## WORK ORDER
Go from the first line below to the one with "Output of the" and print each line exactly.

## RECORD EXTRACTS
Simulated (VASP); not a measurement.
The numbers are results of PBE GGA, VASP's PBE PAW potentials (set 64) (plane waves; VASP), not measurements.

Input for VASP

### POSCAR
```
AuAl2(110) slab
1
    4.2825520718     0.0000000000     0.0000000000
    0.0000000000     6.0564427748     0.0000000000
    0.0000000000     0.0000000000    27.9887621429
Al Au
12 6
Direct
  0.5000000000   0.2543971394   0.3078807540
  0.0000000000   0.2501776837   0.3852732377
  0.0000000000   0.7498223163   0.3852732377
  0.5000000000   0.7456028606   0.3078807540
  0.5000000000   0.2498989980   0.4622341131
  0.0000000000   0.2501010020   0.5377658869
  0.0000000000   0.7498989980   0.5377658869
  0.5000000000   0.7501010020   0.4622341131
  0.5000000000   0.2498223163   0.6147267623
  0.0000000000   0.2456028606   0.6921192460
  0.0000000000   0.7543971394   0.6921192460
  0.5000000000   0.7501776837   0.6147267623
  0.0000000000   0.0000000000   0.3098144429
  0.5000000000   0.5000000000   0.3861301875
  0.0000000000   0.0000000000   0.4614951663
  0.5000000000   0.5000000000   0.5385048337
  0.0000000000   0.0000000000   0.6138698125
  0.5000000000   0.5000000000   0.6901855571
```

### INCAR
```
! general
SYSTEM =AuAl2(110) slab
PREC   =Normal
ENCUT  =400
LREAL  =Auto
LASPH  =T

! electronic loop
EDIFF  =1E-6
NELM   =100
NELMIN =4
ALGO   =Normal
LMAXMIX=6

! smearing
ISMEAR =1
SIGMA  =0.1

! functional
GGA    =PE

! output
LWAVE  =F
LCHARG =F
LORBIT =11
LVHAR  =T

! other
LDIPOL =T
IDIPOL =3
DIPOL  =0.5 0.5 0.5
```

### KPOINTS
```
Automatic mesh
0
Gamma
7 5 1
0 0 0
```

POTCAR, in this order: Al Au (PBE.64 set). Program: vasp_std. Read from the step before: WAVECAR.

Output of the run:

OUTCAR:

## EXERCISE OUTPUT
Simulated (VASP); not a measurement.
The numbers are results of PBE GGA, VASP's PBE PAW potentials (set 64) (plane waves; VASP), not measurements.

Input for VASP

### POSCAR
```
AuAl2(110) slab
1
    4.2825520718     0.0000000000     0.0000000000
    0.0000000000     6.0564427748     0.0000000000
    0.0000000000     0.0000000000    27.9887621429
Al Au
12 6
Direct
  0.5000000000   0.2543971394   0.3078807540
  0.0000000000   0.2501776837   0.3852732377
  0.0000000000   0.7498223163   0.3852732377
  0.5000000000   0.7456028606   0.3078807540
  0.5000000000   0.2498989980   0.4622341131
  0.0000000000   0.2501010020   0.5377658869
  0.0000000000   0.7498989980   0.5377658869
  0.5000000000   0.7501010020   0.4622341131
  0.5000000000   0.2498223163   0.6147267623
  0.0000000000   0.2456028606   0.6921192460
  0.0000000000   0.7543971394   0.6921192460
  0.5000000000   0.7501776837   0.6147267623
  0.0000000000   0.0000000000   0.3098144429
  0.5000000000   0.5000000000   0.3861301875
  0.0000000000   0.0000000000   0.4614951663
  0.5000000000   0.5000000000   0.5385048337
  0.0000000000   0.0000000000   0.6138698125
  0.5000000000   0.5000000000   0.6901855571
```

### INCAR
```
! general
SYSTEM =AuAl2(110) slab
PREC   =Normal
ENCUT  =400
LREAL  =Auto
LASPH  =T

! electronic loop
EDIFF  =1E-6
NELM   =100
NELMIN =4
ALGO   =Normal
LMAXMIX=6

! smearing
ISMEAR =1
SIGMA  =0.1

! functional
GGA    =PE

! output
LWAVE  =F
LCHARG =F
LORBIT =11
LVHAR  =T

! other
LDIPOL =T
IDIPOL =3
DIPOL  =0.5 0.5 0.5
```

### KPOINTS
```
Automatic mesh
0
Gamma
7 5 1
0 0 0
```

POTCAR, in this order: Al Au (PBE.64 set). Program: vasp_std. Read from the step before: WAVECAR.

Output of the run:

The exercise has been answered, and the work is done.